- - - - -

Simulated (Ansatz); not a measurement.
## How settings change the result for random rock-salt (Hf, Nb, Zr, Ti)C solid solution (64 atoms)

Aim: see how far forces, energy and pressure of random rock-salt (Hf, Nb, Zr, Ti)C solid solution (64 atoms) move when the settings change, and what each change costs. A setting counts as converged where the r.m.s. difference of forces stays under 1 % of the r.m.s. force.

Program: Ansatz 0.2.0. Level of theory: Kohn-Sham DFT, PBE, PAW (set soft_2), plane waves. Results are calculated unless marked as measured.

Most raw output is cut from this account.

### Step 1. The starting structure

- - - - -

## Work task
Retype every record above exactly as it stands.

## Problem solution
Simulated (Ansatz); not a measurement.
## How settings change the result for random rock-salt (Hf, Nb, Zr, Ti)C solid solution (64 atoms)

Aim: see how far forces, energy and pressure of random rock-salt (Hf, Nb, Zr, Ti)C solid solution (64 atoms) move when the settings change, and what each change costs. A setting counts as converged where the r.m.s. difference of forces stays under 1 % of the r.m.s. force.

Program: Ansatz 0.2.0. Level of theory: Kohn-Sham DFT, PBE, PAW (set soft_2), plane waves. Results are calculated unless marked as measured.

Most raw output is cut from this account.

### Step 1. The starting structure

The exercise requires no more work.